§ Work task: Copy out the data line by line exactly, from its start to the line bearing "# Au4Dy4Cd2, r2SCAN", inclusive.

§ Data for analysis:
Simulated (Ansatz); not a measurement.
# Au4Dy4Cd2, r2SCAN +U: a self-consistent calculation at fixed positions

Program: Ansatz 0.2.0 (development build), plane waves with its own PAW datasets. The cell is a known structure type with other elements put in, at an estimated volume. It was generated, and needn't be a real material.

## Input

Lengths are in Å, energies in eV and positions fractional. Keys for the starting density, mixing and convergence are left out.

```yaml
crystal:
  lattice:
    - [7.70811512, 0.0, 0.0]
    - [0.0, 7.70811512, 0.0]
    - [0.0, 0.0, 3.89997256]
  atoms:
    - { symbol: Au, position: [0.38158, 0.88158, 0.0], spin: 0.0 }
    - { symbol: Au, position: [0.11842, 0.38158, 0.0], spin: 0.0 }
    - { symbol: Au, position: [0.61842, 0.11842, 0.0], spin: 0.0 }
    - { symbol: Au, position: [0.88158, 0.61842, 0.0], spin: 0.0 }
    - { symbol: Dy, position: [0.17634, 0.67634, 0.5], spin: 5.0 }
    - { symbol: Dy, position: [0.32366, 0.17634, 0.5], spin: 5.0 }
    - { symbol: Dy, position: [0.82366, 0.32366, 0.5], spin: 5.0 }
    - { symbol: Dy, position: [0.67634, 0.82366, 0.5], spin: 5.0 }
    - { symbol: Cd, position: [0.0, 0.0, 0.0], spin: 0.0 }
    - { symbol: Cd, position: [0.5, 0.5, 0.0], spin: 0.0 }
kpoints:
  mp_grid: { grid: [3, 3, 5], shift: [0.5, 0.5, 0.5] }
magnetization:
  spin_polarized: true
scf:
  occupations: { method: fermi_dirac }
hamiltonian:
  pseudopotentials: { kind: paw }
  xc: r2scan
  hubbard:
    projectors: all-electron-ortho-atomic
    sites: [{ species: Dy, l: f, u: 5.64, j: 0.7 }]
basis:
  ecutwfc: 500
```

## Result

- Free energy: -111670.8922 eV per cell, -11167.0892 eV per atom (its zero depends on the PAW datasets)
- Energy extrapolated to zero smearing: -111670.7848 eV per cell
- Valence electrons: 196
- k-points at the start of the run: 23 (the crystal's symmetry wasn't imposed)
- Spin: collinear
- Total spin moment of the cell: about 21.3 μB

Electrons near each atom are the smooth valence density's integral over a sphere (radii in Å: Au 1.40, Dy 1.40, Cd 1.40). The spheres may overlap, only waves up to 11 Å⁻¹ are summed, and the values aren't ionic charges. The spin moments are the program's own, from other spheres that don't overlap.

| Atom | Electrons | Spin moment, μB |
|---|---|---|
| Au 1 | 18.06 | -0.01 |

§ Exercise output:
Simulated (Ansatz); not a measurement.
# Au4Dy4Cd2, r2SCAN +U: a self-consistent calculation at fixed positions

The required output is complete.